BRIEF: Through the line that contains "How does the", return the data below exactly, starting at its first line; leave the rest out.

DATA RECORDS:
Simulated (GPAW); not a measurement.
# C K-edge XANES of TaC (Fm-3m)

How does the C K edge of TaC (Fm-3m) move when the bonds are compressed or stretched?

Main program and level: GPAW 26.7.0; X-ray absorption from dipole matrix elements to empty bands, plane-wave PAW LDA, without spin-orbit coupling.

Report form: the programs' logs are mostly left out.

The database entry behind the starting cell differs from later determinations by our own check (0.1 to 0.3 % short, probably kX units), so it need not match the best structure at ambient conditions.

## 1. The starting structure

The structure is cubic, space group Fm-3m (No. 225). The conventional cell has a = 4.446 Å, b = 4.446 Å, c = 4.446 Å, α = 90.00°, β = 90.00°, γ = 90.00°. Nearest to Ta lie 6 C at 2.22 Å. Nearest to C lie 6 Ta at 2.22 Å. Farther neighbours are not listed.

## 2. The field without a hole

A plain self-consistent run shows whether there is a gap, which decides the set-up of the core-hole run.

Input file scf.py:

TASK SOLUTION:
Simulated (GPAW); not a measurement.
# C K-edge XANES of TaC (Fm-3m)

How does the C K edge of TaC (Fm-3m) move when the bonds are compressed or stretched?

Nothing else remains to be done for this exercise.